________________________

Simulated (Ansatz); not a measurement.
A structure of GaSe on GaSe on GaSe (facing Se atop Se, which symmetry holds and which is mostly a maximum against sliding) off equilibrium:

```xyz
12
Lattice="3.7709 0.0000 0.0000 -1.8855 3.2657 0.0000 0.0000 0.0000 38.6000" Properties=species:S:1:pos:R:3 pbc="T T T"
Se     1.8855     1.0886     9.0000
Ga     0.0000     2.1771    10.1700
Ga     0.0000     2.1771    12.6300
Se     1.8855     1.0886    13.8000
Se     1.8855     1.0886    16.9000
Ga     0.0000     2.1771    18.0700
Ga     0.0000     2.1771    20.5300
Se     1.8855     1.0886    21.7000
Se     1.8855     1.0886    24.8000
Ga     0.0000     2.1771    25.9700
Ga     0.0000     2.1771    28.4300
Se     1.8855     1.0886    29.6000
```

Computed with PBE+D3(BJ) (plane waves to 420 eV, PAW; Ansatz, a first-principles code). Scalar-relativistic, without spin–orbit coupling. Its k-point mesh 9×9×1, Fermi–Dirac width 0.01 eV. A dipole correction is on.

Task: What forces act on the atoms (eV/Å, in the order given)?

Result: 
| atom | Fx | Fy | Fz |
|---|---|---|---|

________________________

Brief –
With nothing added or left out, print the data again.

Problem solution –
Simulated (Ansatz); not a measurement.
A structure of GaSe on GaSe on GaSe (facing Se atop Se, which symmetry holds and which is mostly a maximum against sliding) off equilibrium:

```xyz
12
Lattice="3.7709 0.0000 0.0000 -1.8855 3.2657 0.0000 0.0000 0.0000 38.6000" Properties=species:S:1:pos:R:3 pbc="T T T"
Se     1.8855     1.0886     9.0000
Ga     0.0000     2.1771    10.1700
Ga     0.0000     2.1771    12.6300
Se     1.8855     1.0886    13.8000
Se     1.8855     1.0886    16.9000
Ga     0.0000     2.1771    18.0700
Ga     0.0000     2.1771    20.5300
Se     1.8855     1.0886    21.7000
Se     1.8855     1.0886    24.8000
Ga     0.0000     2.1771    25.9700
Ga     0.0000     2.1771    28.4300
Se     1.8855     1.0886    29.6000
```

Computed with PBE+D3(BJ) (plane waves to 420 eV, PAW; Ansatz, a first-principles code). Scalar-relativistic, without spin–orbit coupling. Its k-point mesh 9×9×1, Fermi–Dirac width 0.01 eV. A dipole correction is on.

Task: What forces act on the atoms (eV/Å, in the order given)?

Result: 
| atom | Fx | Fy | Fz |
|---|---|---|---|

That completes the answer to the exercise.